* **Information supplied**:
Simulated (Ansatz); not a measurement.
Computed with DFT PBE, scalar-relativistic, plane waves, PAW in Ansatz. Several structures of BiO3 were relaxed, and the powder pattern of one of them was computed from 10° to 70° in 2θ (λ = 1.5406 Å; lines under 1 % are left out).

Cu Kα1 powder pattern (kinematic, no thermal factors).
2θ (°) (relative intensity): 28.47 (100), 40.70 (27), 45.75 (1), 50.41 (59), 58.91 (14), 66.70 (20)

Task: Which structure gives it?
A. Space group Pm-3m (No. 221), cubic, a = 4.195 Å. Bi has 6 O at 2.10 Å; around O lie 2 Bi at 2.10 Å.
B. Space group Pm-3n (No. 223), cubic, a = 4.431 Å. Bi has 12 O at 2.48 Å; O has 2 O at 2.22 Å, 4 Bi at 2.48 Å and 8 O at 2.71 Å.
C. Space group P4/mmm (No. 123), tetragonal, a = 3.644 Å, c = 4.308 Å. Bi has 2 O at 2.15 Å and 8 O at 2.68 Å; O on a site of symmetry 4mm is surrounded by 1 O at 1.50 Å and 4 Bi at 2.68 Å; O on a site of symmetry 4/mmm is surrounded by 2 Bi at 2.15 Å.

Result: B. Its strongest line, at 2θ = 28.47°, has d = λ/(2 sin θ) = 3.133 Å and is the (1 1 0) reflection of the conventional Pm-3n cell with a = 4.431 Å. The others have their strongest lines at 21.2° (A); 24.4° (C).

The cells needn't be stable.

* **Brief**: In the listing above, find the line holding "Task: Which structure gives it?" and the line holding "Result: B. Its", then output those two lines and every line between them exactly.

* **Response box**:
Task: Which structure gives it?
A. Space group Pm-3m (No. 221), cubic, a = 4.195 Å. Bi has 6 O at 2.10 Å; around O lie 2 Bi at 2.10 Å.
B. Space group Pm-3n (No. 223), cubic, a = 4.431 Å. Bi has 12 O at 2.48 Å; O has 2 O at 2.22 Å, 4 Bi at 2.48 Å and 8 O at 2.71 Å.
C. Space group P4/mmm (No. 123), tetragonal, a = 3.644 Å, c = 4.308 Å. Bi has 2 O at 2.15 Å and 8 O at 2.68 Å; O on a site of symmetry 4mm is surrounded by 1 O at 1.50 Å and 4 Bi at 2.68 Å; O on a site of symmetry 4/mmm is surrounded by 2 Bi at 2.15 Å.

Result: B. Its strongest line, at 2θ = 28.47°, has d = λ/(2 sin θ) = 3.133 Å and is the (1 1 0) reflection of the conventional Pm-3n cell with a = 4.431 Å. The others have their strongest lines at 21.2° (A); 24.4° (C).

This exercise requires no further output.